Work instruction:
Print out all of the data below, keeping it identical to the original.

Record set:
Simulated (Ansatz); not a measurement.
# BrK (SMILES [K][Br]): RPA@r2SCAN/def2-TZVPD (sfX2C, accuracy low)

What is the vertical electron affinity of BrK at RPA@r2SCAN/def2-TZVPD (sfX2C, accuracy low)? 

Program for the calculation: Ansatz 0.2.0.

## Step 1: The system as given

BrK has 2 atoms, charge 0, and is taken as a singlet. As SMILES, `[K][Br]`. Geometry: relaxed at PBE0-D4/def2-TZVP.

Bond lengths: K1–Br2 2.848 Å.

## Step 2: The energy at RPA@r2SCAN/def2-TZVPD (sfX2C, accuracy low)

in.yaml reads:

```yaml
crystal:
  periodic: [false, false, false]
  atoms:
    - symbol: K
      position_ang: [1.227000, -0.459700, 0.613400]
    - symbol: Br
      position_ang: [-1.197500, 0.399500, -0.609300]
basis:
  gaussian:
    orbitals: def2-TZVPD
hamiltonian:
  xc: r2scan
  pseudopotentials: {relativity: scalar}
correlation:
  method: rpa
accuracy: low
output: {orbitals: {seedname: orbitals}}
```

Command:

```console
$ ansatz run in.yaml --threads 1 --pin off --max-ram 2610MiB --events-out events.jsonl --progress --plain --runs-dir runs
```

Worked solution:
Simulated (Ansatz); not a measurement.
# BrK (SMILES [K][Br]): RPA@r2SCAN/def2-TZVPD (sfX2C, accuracy low)

What is the vertical electron affinity of BrK at RPA@r2SCAN/def2-TZVPD (sfX2C, accuracy low)? 

Program for the calculation: Ansatz 0.2.0.

## Step 1: The system as given

BrK has 2 atoms, charge 0, and is taken as a singlet. As SMILES, `[K][Br]`. Geometry: relaxed at PBE0-D4/def2-TZVP.

Bond lengths: K1–Br2 2.848 Å.

## Step 2: The energy at RPA@r2SCAN/def2-TZVPD (sfX2C, accuracy low)

in.yaml reads:

```yaml
crystal:
  periodic: [false, false, false]
  atoms:
    - symbol: K
      position_ang: [1.227000, -0.459700, 0.613400]
    - symbol: Br
      position_ang: [-1.197500, 0.399500, -0.609300]
basis:
  gaussian:
    orbitals: def2-TZVPD
hamiltonian:
  xc: r2scan
  pseudopotentials: {relativity: scalar}
correlation:
  method: rpa
accuracy: low
output: {orbitals: {seedname: orbitals}}
```

Command:

```console
$ ansatz run in.yaml --threads 1 --pin off --max-ram 2610MiB --events-out events.jsonl --progress --plain --runs-dir runs
```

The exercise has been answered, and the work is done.